(Beginning of Information supplied)

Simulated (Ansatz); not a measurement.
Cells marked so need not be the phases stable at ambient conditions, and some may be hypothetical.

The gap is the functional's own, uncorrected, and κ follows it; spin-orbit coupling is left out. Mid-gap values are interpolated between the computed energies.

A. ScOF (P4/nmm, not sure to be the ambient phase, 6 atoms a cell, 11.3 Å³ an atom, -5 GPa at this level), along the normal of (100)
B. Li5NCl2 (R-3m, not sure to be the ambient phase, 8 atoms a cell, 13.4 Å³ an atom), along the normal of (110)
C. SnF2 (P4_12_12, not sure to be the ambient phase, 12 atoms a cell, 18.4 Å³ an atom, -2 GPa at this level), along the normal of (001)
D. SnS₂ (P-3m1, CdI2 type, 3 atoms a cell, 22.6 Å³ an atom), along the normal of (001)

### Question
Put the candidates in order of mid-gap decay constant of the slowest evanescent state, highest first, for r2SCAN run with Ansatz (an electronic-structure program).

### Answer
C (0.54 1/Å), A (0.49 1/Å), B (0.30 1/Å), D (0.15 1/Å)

(End of Information supplied)

▶ **Work instruction**
The listing above holds a line with "The gap is the" and a line with "A. ScOF (P4/nmm, not". Print the stretch from the first through the second, exactly and alone.

▶ **Answer area**
The gap is the functional's own, uncorrected, and κ follows it; spin-orbit coupling is left out. Mid-gap values are interpolated between the computed energies.

A. ScOF (P4/nmm, not sure to be the ambient phase, 6 atoms a cell, 11.3 Å³ an atom, -5 GPa at this level), along the normal of (100)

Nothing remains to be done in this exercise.